· · · · ·
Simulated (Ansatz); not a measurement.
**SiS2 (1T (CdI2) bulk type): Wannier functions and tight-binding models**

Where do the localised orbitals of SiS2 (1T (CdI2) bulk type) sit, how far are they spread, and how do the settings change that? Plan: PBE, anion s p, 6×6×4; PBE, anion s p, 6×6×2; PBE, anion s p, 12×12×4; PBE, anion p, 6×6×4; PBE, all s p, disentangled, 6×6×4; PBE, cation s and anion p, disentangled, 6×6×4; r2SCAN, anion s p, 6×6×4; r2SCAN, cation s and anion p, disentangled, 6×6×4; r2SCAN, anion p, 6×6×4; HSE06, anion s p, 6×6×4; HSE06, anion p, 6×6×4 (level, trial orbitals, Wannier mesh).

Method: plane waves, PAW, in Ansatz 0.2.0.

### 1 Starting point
· · · · ·

→ **ACTION ITEM**
Each entry should be retyped exactly as given.

→ **ANSWER AREA**
Simulated (Ansatz); not a measurement.
**SiS2 (1T (CdI2) bulk type): Wannier functions and tight-binding models**

Where do the localised orbitals of SiS2 (1T (CdI2) bulk type) sit, how far are they spread, and how do the settings change that? Plan: PBE, anion s p, 6×6×4; PBE, anion s p, 6×6×2; PBE, anion s p, 12×12×4; PBE, anion p, 6×6×4; PBE, all s p, disentangled, 6×6×4; PBE, cation s and anion p, disentangled, 6×6×4; r2SCAN, anion s p, 6×6×4; r2SCAN, cation s and anion p, disentangled, 6×6×4; r2SCAN, anion p, 6×6×4; HSE06, anion s p, 6×6×4; HSE06, anion p, 6×6×4 (level, trial orbitals, Wannier mesh).

Method: plane waves, PAW, in Ansatz 0.2.0.

### 1 Starting point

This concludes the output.